> _Listed entries_:
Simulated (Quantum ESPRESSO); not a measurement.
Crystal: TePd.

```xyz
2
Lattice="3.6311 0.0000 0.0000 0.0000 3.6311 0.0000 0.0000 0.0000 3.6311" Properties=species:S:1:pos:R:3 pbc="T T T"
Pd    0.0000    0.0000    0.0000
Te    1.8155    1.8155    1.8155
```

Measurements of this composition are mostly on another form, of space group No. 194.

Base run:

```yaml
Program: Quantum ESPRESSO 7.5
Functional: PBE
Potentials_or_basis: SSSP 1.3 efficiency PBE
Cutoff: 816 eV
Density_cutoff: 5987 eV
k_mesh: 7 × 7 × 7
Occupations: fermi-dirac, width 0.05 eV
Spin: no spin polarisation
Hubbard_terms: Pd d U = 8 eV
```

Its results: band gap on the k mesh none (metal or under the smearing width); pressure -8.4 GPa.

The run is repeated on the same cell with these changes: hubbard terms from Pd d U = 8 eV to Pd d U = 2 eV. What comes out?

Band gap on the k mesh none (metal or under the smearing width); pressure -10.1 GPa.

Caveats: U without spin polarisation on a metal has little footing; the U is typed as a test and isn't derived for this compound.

> _Required action_: Your answer should be the lines of the listing above between the line holding "The run is repeated" and the line holding "pressure -10.1 GPa.", inclusive, restated word for word and alone.

> _Written solution_:
The run is repeated on the same cell with these changes: hubbard terms from Pd d U = 8 eV to Pd d U = 2 eV. What comes out?

Band gap on the k mesh none (metal or under the smearing width); pressure -10.1 GPa.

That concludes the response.